Data supplied |
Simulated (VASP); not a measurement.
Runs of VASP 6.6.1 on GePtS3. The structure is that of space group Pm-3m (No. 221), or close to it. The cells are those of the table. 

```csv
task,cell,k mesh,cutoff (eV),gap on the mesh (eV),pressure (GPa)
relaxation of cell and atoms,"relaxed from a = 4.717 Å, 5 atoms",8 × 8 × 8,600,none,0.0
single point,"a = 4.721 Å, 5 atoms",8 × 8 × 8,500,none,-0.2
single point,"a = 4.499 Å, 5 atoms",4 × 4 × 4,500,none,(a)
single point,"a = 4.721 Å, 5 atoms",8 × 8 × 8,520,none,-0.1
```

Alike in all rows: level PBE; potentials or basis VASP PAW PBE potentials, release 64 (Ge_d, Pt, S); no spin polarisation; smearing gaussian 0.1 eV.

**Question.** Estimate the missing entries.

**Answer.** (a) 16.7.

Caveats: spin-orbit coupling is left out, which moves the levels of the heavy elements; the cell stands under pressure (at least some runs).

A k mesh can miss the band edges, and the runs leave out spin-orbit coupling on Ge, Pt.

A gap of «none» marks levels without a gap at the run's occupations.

Work request | Retype the material. Keep it exact.

Task response |
Simulated (VASP); not a measurement.
Runs of VASP 6.6.1 on GePtS3. The structure is that of space group Pm-3m (No. 221), or close to it. The cells are those of the table. 

```csv
task,cell,k mesh,cutoff (eV),gap on the mesh (eV),pressure (GPa)
relaxation of cell and atoms,"relaxed from a = 4.717 Å, 5 atoms",8 × 8 × 8,600,none,0.0
single point,"a = 4.721 Å, 5 atoms",8 × 8 × 8,500,none,-0.2
single point,"a = 4.499 Å, 5 atoms",4 × 4 × 4,500,none,(a)
single point,"a = 4.721 Å, 5 atoms",8 × 8 × 8,520,none,-0.1
```

Alike in all rows: level PBE; potentials or basis VASP PAW PBE potentials, release 64 (Ge_d, Pt, S); no spin polarisation; smearing gaussian 0.1 eV.

**Question.** Estimate the missing entries.

**Answer.** (a) 16.7.

Caveats: spin-orbit coupling is left out, which moves the levels of the heavy elements; the cell stands under pressure (at least some runs).

A k mesh can miss the band edges, and the runs leave out spin-orbit coupling on Ge, Pt.

A gap of «none» marks levels without a gap at the run's occupations.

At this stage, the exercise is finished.